→ **Assigned task**: Beginning at the top of the listing, repeat each line exactly until the line with "The pressure is" has been repeated too.

-*-

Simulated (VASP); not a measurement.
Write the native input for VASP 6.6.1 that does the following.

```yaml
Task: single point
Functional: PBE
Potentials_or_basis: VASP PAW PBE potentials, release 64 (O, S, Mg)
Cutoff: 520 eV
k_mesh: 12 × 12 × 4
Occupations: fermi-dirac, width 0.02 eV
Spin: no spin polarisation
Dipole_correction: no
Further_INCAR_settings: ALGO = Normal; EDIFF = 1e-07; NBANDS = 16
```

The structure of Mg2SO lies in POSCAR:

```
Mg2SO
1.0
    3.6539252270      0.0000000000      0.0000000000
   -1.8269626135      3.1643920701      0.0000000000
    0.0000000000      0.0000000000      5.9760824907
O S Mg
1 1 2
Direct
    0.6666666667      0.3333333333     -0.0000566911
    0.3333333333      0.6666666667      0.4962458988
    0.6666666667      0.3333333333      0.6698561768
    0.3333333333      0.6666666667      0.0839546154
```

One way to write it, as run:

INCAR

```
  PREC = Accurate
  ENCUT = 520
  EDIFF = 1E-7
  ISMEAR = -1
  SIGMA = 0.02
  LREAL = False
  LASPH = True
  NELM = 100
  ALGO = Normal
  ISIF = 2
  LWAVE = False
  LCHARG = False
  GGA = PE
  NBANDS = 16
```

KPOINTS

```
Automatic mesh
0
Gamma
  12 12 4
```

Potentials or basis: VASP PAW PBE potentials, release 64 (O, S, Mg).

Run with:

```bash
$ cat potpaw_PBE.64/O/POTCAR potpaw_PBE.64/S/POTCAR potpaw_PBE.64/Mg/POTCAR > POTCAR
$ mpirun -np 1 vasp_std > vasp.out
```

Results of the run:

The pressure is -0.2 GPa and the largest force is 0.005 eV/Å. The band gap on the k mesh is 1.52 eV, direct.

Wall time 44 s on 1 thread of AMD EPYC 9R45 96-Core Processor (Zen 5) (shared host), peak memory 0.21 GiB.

-*-

→ **Result**:
Simulated (VASP); not a measurement.
Write the native input for VASP 6.6.1 that does the following.

```yaml
Task: single point
Functional: PBE
Potentials_or_basis: VASP PAW PBE potentials, release 64 (O, S, Mg)
Cutoff: 520 eV
k_mesh: 12 × 12 × 4
Occupations: fermi-dirac, width 0.02 eV
Spin: no spin polarisation
Dipole_correction: no
Further_INCAR_settings: ALGO = Normal; EDIFF = 1e-07; NBANDS = 16
```

The structure of Mg2SO lies in POSCAR:

```
Mg2SO
1.0
    3.6539252270      0.0000000000      0.0000000000
   -1.8269626135      3.1643920701      0.0000000000
    0.0000000000      0.0000000000      5.9760824907
O S Mg
1 1 2
Direct
    0.6666666667      0.3333333333     -0.0000566911
    0.3333333333      0.6666666667      0.4962458988
    0.6666666667      0.3333333333      0.6698561768
    0.3333333333      0.6666666667      0.0839546154
```

One way to write it, as run:

INCAR

```
  PREC = Accurate
  ENCUT = 520
  EDIFF = 1E-7
  ISMEAR = -1
  SIGMA = 0.02
  LREAL = False
  LASPH = True
  NELM = 100
  ALGO = Normal
  ISIF = 2
  LWAVE = False
  LCHARG = False
  GGA = PE
  NBANDS = 16
```

KPOINTS

```
Automatic mesh
0
Gamma
  12 12 4
```

Potentials or basis: VASP PAW PBE potentials, release 64 (O, S, Mg).

Run with:

```bash
$ cat potpaw_PBE.64/O/POTCAR potpaw_PBE.64/S/POTCAR potpaw_PBE.64/Mg/POTCAR > POTCAR
$ mpirun -np 1 vasp_std > vasp.out
```

Results of the run:

The pressure is -0.2 GPa and the largest force is 0.005 eV/Å. The band gap on the k mesh is 1.52 eV, direct.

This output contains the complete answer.